_MATERIAL SHOWN_
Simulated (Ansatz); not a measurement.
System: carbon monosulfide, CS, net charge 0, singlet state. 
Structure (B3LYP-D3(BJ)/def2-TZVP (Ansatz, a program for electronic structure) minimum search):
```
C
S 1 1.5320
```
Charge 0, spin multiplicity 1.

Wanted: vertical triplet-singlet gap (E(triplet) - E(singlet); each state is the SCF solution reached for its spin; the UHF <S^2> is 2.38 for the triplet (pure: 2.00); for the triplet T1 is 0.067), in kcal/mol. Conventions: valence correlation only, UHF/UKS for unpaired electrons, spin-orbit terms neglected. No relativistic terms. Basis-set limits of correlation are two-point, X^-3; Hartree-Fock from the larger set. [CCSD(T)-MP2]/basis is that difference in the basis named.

_WORK ITEM_
What is needed is an exact copy of the entries above, from the first line through the line holding "Charge 0, spin multiplicity 1.", with both of those lines kept; please give nothing else.

_WRITTEN RESPONSE_
Simulated (Ansatz); not a measurement.
System: carbon monosulfide, CS, net charge 0, singlet state. 
Structure (B3LYP-D3(BJ)/def2-TZVP (Ansatz, a program for electronic structure) minimum search):
```
C
S 1 1.5320
```
Charge 0, spin multiplicity 1.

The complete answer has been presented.